*Work instruction:* For the records below, print the lines from the line with "Total energies depend" through the line with "default → blyp [BLYP]" exactly as written; include both end lines and exclude the rest.

*Data:*
▼

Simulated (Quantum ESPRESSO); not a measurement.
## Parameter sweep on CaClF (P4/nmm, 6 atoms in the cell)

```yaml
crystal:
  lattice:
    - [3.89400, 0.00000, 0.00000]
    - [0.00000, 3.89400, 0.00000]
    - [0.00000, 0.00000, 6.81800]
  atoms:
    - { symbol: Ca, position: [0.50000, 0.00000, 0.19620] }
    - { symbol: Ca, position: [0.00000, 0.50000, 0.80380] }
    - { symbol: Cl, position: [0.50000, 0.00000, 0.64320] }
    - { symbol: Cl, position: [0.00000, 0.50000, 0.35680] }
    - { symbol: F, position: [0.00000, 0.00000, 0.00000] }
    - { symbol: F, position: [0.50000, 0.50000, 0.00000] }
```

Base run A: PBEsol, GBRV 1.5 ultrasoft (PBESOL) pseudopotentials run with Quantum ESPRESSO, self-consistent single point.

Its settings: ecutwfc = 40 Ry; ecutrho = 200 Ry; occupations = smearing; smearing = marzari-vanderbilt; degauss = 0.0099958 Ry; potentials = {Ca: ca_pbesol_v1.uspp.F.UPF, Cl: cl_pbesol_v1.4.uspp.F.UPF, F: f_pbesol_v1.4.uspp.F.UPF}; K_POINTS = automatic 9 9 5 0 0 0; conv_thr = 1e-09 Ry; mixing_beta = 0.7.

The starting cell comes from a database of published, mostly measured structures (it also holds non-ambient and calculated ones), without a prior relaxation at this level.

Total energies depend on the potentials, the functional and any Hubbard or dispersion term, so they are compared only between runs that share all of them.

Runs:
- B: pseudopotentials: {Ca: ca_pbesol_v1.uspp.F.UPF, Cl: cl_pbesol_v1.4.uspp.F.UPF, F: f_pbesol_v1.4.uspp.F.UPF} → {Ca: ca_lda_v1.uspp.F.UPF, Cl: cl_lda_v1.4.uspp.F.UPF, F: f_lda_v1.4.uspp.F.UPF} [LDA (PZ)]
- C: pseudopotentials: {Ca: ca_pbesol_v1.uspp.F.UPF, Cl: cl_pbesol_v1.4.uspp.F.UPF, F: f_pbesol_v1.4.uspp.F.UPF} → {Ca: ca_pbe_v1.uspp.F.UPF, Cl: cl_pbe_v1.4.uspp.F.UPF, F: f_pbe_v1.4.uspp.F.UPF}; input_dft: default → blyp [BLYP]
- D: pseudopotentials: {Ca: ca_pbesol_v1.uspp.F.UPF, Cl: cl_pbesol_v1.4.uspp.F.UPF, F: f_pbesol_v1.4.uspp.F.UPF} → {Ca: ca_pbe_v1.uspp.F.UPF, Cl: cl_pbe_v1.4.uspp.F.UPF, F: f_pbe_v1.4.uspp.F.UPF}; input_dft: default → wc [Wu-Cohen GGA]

▲

*Written answer:*
Total energies depend on the potentials, the functional and any Hubbard or dispersion term, so they are compared only between runs that share all of them.

Runs:
- B: pseudopotentials: {Ca: ca_pbesol_v1.uspp.F.UPF, Cl: cl_pbesol_v1.4.uspp.F.UPF, F: f_pbesol_v1.4.uspp.F.UPF} → {Ca: ca_lda_v1.uspp.F.UPF, Cl: cl_lda_v1.4.uspp.F.UPF, F: f_lda_v1.4.uspp.F.UPF} [LDA (PZ)]
- C: pseudopotentials: {Ca: ca_pbesol_v1.uspp.F.UPF, Cl: cl_pbesol_v1.4.uspp.F.UPF, F: f_pbesol_v1.4.uspp.F.UPF} → {Ca: ca_pbe_v1.uspp.F.UPF, Cl: cl_pbe_v1.4.uspp.F.UPF, F: f_pbe_v1.4.uspp.F.UPF}; input_dft: default → blyp [BLYP]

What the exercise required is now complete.